Work request: A word-for-word transcription of all the data is required.

Material supplied:
────────

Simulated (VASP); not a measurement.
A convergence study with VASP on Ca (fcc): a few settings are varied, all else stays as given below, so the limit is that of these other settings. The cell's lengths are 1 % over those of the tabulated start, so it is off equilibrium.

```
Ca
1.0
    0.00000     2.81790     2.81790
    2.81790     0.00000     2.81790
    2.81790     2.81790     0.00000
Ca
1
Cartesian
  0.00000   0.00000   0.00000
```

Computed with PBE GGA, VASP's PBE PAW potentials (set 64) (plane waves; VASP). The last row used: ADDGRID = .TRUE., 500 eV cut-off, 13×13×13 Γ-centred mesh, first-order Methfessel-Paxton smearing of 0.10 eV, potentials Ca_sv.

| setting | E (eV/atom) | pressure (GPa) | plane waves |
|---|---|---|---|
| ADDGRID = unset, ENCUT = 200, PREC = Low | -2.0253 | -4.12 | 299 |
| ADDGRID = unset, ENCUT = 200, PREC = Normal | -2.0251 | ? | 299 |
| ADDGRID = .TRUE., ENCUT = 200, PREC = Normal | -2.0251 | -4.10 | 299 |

────────

Written response:
Simulated (VASP); not a measurement.
A convergence study with VASP on Ca (fcc): a few settings are varied, all else stays as given below, so the limit is that of these other settings. The cell's lengths are 1 % over those of the tabulated start, so it is off equilibrium.

```
Ca
1.0
    0.00000     2.81790     2.81790
    2.81790     0.00000     2.81790
    2.81790     2.81790     0.00000
Ca
1
Cartesian
  0.00000   0.00000   0.00000
```

Computed with PBE GGA, VASP's PBE PAW potentials (set 64) (plane waves; VASP). The last row used: ADDGRID = .TRUE., 500 eV cut-off, 13×13×13 Γ-centred mesh, first-order Methfessel-Paxton smearing of 0.10 eV, potentials Ca_sv.

| setting | E (eV/atom) | pressure (GPa) | plane waves |
|---|---|---|---|
| ADDGRID = unset, ENCUT = 200, PREC = Low | -2.0253 | -4.12 | 299 |
| ADDGRID = unset, ENCUT = 200, PREC = Normal | -2.0251 | ? | 299 |
| ADDGRID = .TRUE., ENCUT = 200, PREC = Normal | -2.0251 | -4.10 | 299 |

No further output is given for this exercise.